▼▼▼

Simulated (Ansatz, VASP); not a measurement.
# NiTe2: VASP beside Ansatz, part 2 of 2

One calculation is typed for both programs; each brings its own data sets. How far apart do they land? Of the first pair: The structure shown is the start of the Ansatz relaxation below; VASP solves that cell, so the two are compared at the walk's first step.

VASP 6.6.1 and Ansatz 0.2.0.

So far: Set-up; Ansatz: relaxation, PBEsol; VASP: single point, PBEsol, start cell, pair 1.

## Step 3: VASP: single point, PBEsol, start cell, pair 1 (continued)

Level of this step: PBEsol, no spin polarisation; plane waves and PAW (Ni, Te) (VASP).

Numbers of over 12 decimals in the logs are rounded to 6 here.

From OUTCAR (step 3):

▲▲▲

__TASK ITEM__
Begin with the line above that has "## Step 3: VASP: single" and continue through the line that has "Numbers of over", setting each one down exactly. Stop there.

__YOUR SOLUTION__
## Step 3: VASP: single point, PBEsol, start cell, pair 1 (continued)

Level of this step: PBEsol, no spin polarisation; plane waves and PAW (Ni, Te) (VASP).

Numbers of over 12 decimals in the logs are rounded to 6 here.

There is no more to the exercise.